■ **Work request**
Stop after the line containing "These are results"; retype every line of the data before it exactly, starting from the first.

(Beginning of Information provided)

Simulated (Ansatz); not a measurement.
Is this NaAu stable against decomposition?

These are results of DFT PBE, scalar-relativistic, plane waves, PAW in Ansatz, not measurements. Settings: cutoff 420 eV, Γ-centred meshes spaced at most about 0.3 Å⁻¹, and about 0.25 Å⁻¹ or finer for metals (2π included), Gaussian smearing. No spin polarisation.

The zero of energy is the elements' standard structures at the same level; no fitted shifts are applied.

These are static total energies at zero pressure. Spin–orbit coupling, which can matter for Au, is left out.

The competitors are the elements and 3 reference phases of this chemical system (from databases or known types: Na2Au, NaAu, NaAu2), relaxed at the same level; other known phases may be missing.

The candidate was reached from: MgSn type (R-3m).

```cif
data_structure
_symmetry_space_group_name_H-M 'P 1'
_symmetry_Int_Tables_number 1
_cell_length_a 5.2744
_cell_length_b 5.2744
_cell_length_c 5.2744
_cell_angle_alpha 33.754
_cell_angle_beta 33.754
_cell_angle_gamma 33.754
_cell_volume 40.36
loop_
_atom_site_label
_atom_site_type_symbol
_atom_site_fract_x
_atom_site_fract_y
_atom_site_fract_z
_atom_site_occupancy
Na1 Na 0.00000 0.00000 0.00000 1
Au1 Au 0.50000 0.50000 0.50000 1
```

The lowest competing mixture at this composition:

(End of Information provided)

■ **Task answer**
Simulated (Ansatz); not a measurement.
Is this NaAu stable against decomposition?

These are results of DFT PBE, scalar-relativistic, plane waves, PAW in Ansatz, not measurements. Settings: cutoff 420 eV, Γ-centred meshes spaced at most about 0.3 Å⁻¹, and about 0.25 Å⁻¹ or finer for metals (2π included), Gaussian smearing. No spin polarisation.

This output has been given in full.